※ ※ ※

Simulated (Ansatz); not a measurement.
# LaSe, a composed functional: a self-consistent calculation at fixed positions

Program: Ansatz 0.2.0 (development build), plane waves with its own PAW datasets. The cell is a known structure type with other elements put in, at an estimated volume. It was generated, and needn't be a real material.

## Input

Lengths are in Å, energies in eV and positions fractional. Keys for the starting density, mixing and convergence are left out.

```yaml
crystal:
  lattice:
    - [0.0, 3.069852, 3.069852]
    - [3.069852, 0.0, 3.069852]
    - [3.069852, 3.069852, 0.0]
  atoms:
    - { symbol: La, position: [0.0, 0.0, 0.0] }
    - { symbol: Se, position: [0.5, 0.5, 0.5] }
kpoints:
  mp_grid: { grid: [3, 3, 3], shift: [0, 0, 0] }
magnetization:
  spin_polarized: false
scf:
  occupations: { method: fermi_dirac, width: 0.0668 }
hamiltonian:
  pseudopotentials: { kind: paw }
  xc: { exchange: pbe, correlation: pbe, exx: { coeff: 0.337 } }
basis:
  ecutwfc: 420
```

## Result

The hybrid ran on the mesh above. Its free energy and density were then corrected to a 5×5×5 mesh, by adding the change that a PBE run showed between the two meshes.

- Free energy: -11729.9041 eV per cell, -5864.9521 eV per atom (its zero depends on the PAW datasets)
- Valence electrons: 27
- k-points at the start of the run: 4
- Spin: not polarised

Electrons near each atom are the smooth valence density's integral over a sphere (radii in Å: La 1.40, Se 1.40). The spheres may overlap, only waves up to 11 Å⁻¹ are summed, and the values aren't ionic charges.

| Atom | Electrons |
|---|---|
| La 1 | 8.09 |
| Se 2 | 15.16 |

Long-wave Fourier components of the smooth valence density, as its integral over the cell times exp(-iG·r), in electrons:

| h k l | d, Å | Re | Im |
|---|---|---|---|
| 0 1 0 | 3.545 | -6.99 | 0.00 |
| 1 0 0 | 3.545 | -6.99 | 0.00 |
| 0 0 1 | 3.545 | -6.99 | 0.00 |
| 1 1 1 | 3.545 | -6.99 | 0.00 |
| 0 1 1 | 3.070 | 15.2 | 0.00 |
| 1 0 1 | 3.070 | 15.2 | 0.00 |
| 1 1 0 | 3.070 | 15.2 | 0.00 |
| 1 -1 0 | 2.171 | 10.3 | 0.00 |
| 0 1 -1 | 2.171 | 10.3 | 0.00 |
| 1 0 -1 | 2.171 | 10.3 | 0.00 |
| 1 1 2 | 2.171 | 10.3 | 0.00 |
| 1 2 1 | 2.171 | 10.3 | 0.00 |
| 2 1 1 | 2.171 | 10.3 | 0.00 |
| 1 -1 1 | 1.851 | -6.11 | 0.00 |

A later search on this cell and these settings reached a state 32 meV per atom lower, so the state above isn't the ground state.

※ ※ ※

Activity »
What do the lines above say from the one containing "Lengths are in" down to the one containing "-6.11 | 0.00 |"? Return them exactly, both end lines included, and only them.

Task result »
Lengths are in Å, energies in eV and positions fractional. Keys for the starting density, mixing and convergence are left out.

```yaml
crystal:
  lattice:
    - [0.0, 3.069852, 3.069852]
    - [3.069852, 0.0, 3.069852]
    - [3.069852, 3.069852, 0.0]
  atoms:
    - { symbol: La, position: [0.0, 0.0, 0.0] }
    - { symbol: Se, position: [0.5, 0.5, 0.5] }
kpoints:
  mp_grid: { grid: [3, 3, 3], shift: [0, 0, 0] }
magnetization:
  spin_polarized: false
scf:
  occupations: { method: fermi_dirac, width: 0.0668 }
hamiltonian:
  pseudopotentials: { kind: paw }
  xc: { exchange: pbe, correlation: pbe, exx: { coeff: 0.337 } }
basis:
  ecutwfc: 420
```

## Result

The hybrid ran on the mesh above. Its free energy and density were then corrected to a 5×5×5 mesh, by adding the change that a PBE run showed between the two meshes.

- Free energy: -11729.9041 eV per cell, -5864.9521 eV per atom (its zero depends on the PAW datasets)
- Valence electrons: 27
- k-points at the start of the run: 4
- Spin: not polarised

Electrons near each atom are the smooth valence density's integral over a sphere (radii in Å: La 1.40, Se 1.40). The spheres may overlap, only waves up to 11 Å⁻¹ are summed, and the values aren't ionic charges.

| Atom | Electrons |
|---|---|
| La 1 | 8.09 |
| Se 2 | 15.16 |

Long-wave Fourier components of the smooth valence density, as its integral over the cell times exp(-iG·r), in electrons:

| h k l | d, Å | Re | Im |
|---|---|---|---|
| 0 1 0 | 3.545 | -6.99 | 0.00 |
| 1 0 0 | 3.545 | -6.99 | 0.00 |
| 0 0 1 | 3.545 | -6.99 | 0.00 |
| 1 1 1 | 3.545 | -6.99 | 0.00 |
| 0 1 1 | 3.070 | 15.2 | 0.00 |
| 1 0 1 | 3.070 | 15.2 | 0.00 |
| 1 1 0 | 3.070 | 15.2 | 0.00 |
| 1 -1 0 | 2.171 | 10.3 | 0.00 |
| 0 1 -1 | 2.171 | 10.3 | 0.00 |
| 1 0 -1 | 2.171 | 10.3 | 0.00 |
| 1 1 2 | 2.171 | 10.3 | 0.00 |
| 1 2 1 | 2.171 | 10.3 | 0.00 |
| 2 1 1 | 2.171 | 10.3 | 0.00 |
| 1 -1 1 | 1.851 | -6.11 | 0.00 |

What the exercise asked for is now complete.